● REQUIREMENT
Keep only the lines from the top of the listing through the one with "VASP 6.6.1 and Ansatz 0.2.0.", and reproduce them unaltered.

*** LISTED RECORDS ***
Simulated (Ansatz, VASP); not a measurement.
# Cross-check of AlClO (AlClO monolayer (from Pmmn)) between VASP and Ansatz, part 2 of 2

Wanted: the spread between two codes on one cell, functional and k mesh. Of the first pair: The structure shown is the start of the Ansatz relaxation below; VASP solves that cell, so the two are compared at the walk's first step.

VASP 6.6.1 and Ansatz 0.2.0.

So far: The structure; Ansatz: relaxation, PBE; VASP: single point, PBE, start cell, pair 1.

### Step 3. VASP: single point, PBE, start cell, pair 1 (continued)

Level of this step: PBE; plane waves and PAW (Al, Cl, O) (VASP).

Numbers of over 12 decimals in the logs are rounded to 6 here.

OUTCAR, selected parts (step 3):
***

● ANSWER BOX
Simulated (Ansatz, VASP); not a measurement.
# Cross-check of AlClO (AlClO monolayer (from Pmmn)) between VASP and Ansatz, part 2 of 2

Wanted: the spread between two codes on one cell, functional and k mesh. Of the first pair: The structure shown is the start of the Ansatz relaxation below; VASP solves that cell, so the two are compared at the walk's first step.

VASP 6.6.1 and Ansatz 0.2.0.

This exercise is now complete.